━━━━━ Record excerpts ━━━━━

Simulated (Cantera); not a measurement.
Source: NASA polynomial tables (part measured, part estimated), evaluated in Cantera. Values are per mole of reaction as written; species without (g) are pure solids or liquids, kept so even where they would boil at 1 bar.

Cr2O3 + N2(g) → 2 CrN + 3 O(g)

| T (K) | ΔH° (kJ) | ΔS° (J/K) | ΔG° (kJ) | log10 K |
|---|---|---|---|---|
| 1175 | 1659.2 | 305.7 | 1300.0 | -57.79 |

━━━━━

* [Action item]:
Print all of the lines above so that each one matches its original exactly.

* [Response box]:
Simulated (Cantera); not a measurement.
Source: NASA polynomial tables (part measured, part estimated), evaluated in Cantera. Values are per mole of reaction as written; species without (g) are pure solids or liquids, kept so even where they would boil at 1 bar.

Cr2O3 + N2(g) → 2 CrN + 3 O(g)

| T (K) | ΔH° (kJ) | ΔS° (J/K) | ΔG° (kJ) | log10 K |
|---|---|---|---|---|
| 1175 | 1659.2 | 305.7 | 1300.0 | -57.79 |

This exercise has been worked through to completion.